WORK INSTRUCTION.
Only part of the listing is needed, namely the lines from its start through the line with "Potentials: the later", and they should be retyped exactly.

RECORDS PROVIDED.
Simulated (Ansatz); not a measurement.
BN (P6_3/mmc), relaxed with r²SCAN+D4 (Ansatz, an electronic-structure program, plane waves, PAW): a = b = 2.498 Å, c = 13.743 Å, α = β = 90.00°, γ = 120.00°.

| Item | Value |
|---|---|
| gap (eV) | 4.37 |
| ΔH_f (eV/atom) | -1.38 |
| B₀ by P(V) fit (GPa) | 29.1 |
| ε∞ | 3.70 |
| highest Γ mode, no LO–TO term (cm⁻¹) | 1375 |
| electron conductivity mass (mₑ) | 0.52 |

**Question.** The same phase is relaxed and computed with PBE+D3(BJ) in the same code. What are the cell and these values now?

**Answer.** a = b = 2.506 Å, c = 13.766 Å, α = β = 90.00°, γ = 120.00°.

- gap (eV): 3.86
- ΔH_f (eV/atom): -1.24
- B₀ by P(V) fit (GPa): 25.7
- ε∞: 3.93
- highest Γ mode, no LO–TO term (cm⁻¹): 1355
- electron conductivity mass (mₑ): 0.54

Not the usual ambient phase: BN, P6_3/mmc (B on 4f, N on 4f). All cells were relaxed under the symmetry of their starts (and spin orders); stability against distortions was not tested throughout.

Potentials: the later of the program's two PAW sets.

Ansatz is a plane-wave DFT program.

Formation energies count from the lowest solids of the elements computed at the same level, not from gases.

ANSWER SPACE.
Simulated (Ansatz); not a measurement.
BN (P6_3/mmc), relaxed with r²SCAN+D4 (Ansatz, an electronic-structure program, plane waves, PAW): a = b = 2.498 Å, c = 13.743 Å, α = β = 90.00°, γ = 120.00°.

| Item | Value |
|---|---|
| gap (eV) | 4.37 |
| ΔH_f (eV/atom) | -1.38 |
| B₀ by P(V) fit (GPa) | 29.1 |
| ε∞ | 3.70 |
| highest Γ mode, no LO–TO term (cm⁻¹) | 1375 |
| electron conductivity mass (mₑ) | 0.52 |

**Question.** The same phase is relaxed and computed with PBE+D3(BJ) in the same code. What are the cell and these values now?

**Answer.** a = b = 2.506 Å, c = 13.766 Å, α = β = 90.00°, γ = 120.00°.

- gap (eV): 3.86
- ΔH_f (eV/atom): -1.24
- B₀ by P(V) fit (GPa): 25.7
- ε∞: 3.93
- highest Γ mode, no LO–TO term (cm⁻¹): 1355
- electron conductivity mass (mₑ): 0.54

Not the usual ambient phase: BN, P6_3/mmc (B on 4f, N on 4f). All cells were relaxed under the symmetry of their starts (and spin orders); stability against distortions was not tested throughout.

Potentials: the later of the program's two PAW sets.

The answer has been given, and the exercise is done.